Take the data and return it in full. Change nothing.

=======
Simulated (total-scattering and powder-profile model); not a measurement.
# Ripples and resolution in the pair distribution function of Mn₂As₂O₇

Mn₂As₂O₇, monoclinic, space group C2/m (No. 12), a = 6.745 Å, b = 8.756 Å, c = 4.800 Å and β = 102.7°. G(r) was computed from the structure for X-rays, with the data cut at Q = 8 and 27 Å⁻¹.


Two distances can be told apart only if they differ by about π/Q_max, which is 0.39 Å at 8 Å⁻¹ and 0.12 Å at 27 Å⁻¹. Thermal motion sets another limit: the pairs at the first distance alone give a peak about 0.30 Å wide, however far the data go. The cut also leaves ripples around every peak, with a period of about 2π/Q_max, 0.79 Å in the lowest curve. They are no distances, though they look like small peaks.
=======

### Task response
Simulated (total-scattering and powder-profile model); not a measurement.
# Ripples and resolution in the pair distribution function of Mn₂As₂O₇

Mn₂As₂O₇, monoclinic, space group C2/m (No. 12), a = 6.745 Å, b = 8.756 Å, c = 4.800 Å and β = 102.7°. G(r) was computed from the structure for X-rays, with the data cut at Q = 8 and 27 Å⁻¹.


Two distances can be told apart only if they differ by about π/Q_max, which is 0.39 Å at 8 Å⁻¹ and 0.12 Å at 27 Å⁻¹. Thermal motion sets another limit: the pairs at the first distance alone give a peak about 0.30 Å wide, however far the data go. The cut also leaves ripples around every peak, with a period of about 2π/Q_max, 0.79 Å in the lowest curve. They are no distances, though they look like small peaks.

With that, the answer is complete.